Work request
In the listing below, find the line containing "In it atom 2" and the line containing "6 meV/cell.". Repeat exactly those two lines and every line between them.

○ ○ ○

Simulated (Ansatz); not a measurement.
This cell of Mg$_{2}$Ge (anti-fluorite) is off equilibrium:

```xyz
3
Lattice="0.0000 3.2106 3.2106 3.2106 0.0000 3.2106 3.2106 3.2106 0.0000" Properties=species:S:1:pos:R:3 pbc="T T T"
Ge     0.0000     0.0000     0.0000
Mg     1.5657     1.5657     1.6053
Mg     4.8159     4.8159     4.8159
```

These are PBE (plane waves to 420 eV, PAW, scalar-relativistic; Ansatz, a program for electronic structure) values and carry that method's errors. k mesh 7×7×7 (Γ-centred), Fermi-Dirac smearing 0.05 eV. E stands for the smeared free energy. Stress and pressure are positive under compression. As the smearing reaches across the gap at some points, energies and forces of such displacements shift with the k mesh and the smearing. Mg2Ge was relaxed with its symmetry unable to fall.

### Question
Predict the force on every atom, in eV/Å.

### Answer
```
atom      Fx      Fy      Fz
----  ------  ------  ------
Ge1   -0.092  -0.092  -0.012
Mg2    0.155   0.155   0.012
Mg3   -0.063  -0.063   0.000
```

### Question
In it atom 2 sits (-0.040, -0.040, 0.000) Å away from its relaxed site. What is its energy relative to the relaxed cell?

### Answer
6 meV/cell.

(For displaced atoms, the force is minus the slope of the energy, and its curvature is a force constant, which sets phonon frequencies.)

○ ○ ○

Response
In it atom 2 sits (-0.040, -0.040, 0.000) Å away from its relaxed site. What is its energy relative to the relaxed cell?

### Answer
6 meV/cell.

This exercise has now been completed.